ACTION ITEM -> Copy the data as given. No line may be skipped.

MATERIAL PROVIDED ->
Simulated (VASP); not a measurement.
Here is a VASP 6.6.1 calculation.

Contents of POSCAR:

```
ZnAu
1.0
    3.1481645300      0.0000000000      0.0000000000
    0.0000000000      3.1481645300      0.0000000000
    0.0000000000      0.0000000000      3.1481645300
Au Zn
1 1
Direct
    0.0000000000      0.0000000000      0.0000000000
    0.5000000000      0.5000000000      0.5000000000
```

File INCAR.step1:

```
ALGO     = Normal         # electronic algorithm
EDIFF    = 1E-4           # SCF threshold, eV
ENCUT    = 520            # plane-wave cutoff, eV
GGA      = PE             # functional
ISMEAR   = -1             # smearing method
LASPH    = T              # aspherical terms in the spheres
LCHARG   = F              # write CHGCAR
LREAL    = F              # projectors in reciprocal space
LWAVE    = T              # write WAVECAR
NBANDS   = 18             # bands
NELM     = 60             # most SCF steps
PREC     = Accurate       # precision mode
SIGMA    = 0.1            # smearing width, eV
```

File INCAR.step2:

YOUR RESPONSE ->
Simulated (VASP); not a measurement.
Here is a VASP 6.6.1 calculation.

Contents of POSCAR:

```
ZnAu
1.0
    3.1481645300      0.0000000000      0.0000000000
    0.0000000000      3.1481645300      0.0000000000
    0.0000000000      0.0000000000      3.1481645300
Au Zn
1 1
Direct
    0.0000000000      0.0000000000      0.0000000000
    0.5000000000      0.5000000000      0.5000000000
```

File INCAR.step1:

```
ALGO     = Normal         # electronic algorithm
EDIFF    = 1E-4           # SCF threshold, eV
ENCUT    = 520            # plane-wave cutoff, eV
GGA      = PE             # functional
ISMEAR   = -1             # smearing method
LASPH    = T              # aspherical terms in the spheres
LCHARG   = F              # write CHGCAR
LREAL    = F              # projectors in reciprocal space
LWAVE    = T              # write WAVECAR
NBANDS   = 18             # bands
NELM     = 60             # most SCF steps
PREC     = Accurate       # precision mode
SIGMA    = 0.1            # smearing width, eV
```

File INCAR.step2:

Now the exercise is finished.